Data to examine:
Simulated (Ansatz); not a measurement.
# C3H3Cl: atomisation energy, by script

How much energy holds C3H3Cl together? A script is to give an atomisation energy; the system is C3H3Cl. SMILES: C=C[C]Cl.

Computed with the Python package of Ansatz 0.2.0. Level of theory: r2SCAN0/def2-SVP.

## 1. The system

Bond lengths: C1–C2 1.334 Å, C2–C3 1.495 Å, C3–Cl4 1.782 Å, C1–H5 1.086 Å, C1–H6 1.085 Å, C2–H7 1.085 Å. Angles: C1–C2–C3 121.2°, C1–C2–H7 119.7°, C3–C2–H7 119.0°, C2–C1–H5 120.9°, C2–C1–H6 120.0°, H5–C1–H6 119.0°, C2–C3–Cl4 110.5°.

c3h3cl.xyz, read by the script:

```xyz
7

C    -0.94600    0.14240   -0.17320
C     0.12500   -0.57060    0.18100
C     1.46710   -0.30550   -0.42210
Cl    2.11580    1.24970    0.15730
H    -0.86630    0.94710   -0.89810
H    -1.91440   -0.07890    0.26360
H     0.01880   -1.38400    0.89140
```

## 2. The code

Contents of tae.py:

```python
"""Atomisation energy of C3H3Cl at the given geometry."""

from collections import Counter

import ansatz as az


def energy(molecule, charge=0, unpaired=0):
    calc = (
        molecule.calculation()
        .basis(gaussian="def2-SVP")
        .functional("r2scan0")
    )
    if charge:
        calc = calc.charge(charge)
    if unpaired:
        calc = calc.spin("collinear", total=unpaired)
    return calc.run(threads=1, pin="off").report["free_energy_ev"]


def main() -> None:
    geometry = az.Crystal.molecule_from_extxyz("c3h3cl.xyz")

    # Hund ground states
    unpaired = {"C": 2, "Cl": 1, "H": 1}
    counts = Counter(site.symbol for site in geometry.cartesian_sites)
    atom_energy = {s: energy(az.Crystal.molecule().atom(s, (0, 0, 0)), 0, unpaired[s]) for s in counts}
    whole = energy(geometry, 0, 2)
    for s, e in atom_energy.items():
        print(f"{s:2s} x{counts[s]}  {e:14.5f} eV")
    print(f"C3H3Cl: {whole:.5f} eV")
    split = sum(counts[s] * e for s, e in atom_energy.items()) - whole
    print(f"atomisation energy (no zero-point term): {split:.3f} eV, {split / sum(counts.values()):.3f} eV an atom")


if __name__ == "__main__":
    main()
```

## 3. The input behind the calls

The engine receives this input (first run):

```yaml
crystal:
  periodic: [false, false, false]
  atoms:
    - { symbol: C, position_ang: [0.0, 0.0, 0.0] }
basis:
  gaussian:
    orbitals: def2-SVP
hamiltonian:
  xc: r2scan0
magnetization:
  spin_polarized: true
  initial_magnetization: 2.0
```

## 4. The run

Brief: Quote, word for word, every line from the top of the entries through the line that holds "Bond lengths: C1–C2".

Exercise result:
Simulated (Ansatz); not a measurement.
# C3H3Cl: atomisation energy, by script

How much energy holds C3H3Cl together? A script is to give an atomisation energy; the system is C3H3Cl. SMILES: C=C[C]Cl.

Computed with the Python package of Ansatz 0.2.0. Level of theory: r2SCAN0/def2-SVP.

## 1. The system

Bond lengths: C1–C2 1.334 Å, C2–C3 1.495 Å, C3–Cl4 1.782 Å, C1–H5 1.086 Å, C1–H6 1.085 Å, C2–H7 1.085 Å. Angles: C1–C2–C3 121.2°, C1–C2–H7 119.7°, C3–C2–H7 119.0°, C2–C1–H5 120.9°, C2–C1–H6 120.0°, H5–C1–H6 119.0°, C2–C3–Cl4 110.5°.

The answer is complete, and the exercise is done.